REQUIREMENT :: An exact copy of the listing is required.

THE DATA ::
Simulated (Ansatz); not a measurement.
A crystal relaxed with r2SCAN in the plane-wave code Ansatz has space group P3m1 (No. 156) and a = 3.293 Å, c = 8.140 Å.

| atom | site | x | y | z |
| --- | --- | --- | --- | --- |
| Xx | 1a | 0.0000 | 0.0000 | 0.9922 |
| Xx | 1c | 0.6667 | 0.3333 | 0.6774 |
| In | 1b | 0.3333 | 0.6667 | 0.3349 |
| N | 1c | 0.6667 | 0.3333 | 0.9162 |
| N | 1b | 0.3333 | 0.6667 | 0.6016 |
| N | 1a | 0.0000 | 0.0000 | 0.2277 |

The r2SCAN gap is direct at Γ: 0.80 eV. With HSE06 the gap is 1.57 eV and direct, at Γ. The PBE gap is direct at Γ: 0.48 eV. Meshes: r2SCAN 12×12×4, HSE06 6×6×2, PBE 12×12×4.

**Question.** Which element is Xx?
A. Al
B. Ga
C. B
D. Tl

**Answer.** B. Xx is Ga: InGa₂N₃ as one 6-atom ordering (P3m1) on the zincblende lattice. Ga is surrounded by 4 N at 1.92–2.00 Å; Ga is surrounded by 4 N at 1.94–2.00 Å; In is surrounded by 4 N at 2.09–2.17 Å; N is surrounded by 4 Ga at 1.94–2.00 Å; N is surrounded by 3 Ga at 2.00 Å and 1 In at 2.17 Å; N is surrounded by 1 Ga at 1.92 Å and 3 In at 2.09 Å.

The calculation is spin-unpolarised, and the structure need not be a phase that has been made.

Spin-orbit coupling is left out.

EXERCISE RESULT ::
Simulated (Ansatz); not a measurement.
A crystal relaxed with r2SCAN in the plane-wave code Ansatz has space group P3m1 (No. 156) and a = 3.293 Å, c = 8.140 Å.

| atom | site | x | y | z |
| --- | --- | --- | --- | --- |
| Xx | 1a | 0.0000 | 0.0000 | 0.9922 |
| Xx | 1c | 0.6667 | 0.3333 | 0.6774 |
| In | 1b | 0.3333 | 0.6667 | 0.3349 |
| N | 1c | 0.6667 | 0.3333 | 0.9162 |
| N | 1b | 0.3333 | 0.6667 | 0.6016 |
| N | 1a | 0.0000 | 0.0000 | 0.2277 |

The r2SCAN gap is direct at Γ: 0.80 eV. With HSE06 the gap is 1.57 eV and direct, at Γ. The PBE gap is direct at Γ: 0.48 eV. Meshes: r2SCAN 12×12×4, HSE06 6×6×2, PBE 12×12×4.

**Question.** Which element is Xx?
A. Al
B. Ga
C. B
D. Tl

**Answer.** B. Xx is Ga: InGa₂N₃ as one 6-atom ordering (P3m1) on the zincblende lattice. Ga is surrounded by 4 N at 1.92–2.00 Å; Ga is surrounded by 4 N at 1.94–2.00 Å; In is surrounded by 4 N at 2.09–2.17 Å; N is surrounded by 4 Ga at 1.94–2.00 Å; N is surrounded by 3 Ga at 2.00 Å and 1 In at 2.17 Å; N is surrounded by 1 Ga at 1.92 Å and 3 In at 2.09 Å.

The calculation is spin-unpolarised, and the structure need not be a phase that has been made.

Spin-orbit coupling is left out.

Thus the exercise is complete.